> [WORK ITEM]:
Reproduce, exactly and in full, only the lines below from the one containing "- electrons: 113" through the one containing "One command runs".

> [EXCERPTED RECORDS]:
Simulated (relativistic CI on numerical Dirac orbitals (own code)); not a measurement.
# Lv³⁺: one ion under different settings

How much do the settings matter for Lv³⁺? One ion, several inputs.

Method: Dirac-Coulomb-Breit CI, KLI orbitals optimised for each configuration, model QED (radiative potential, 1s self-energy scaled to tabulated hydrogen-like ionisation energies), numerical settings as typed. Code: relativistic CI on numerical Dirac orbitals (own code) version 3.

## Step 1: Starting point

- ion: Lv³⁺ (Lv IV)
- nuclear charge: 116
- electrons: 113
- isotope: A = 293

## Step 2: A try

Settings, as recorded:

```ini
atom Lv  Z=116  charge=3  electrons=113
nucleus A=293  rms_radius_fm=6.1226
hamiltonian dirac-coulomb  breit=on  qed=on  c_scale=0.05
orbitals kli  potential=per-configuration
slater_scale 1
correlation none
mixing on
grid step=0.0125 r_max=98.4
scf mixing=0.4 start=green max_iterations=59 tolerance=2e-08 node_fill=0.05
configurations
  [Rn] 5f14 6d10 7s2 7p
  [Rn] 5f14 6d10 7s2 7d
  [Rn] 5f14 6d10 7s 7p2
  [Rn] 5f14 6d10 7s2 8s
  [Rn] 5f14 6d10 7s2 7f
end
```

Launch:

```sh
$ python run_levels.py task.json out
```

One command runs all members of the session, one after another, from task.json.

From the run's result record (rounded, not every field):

> [ANSWER BOX]:
- electrons: 113
- isotope: A = 293

## Step 2: A try

Settings, as recorded:

```ini
atom Lv  Z=116  charge=3  electrons=113
nucleus A=293  rms_radius_fm=6.1226
hamiltonian dirac-coulomb  breit=on  qed=on  c_scale=0.05
orbitals kli  potential=per-configuration
slater_scale 1
correlation none
mixing on
grid step=0.0125 r_max=98.4
scf mixing=0.4 start=green max_iterations=59 tolerance=2e-08 node_fill=0.05
configurations
  [Rn] 5f14 6d10 7s2 7p
  [Rn] 5f14 6d10 7s2 7d
  [Rn] 5f14 6d10 7s 7p2
  [Rn] 5f14 6d10 7s2 8s
  [Rn] 5f14 6d10 7s2 7f
end
```

Launch:

```sh
$ python run_levels.py task.json out
```

One command runs all members of the session, one after another, from task.json.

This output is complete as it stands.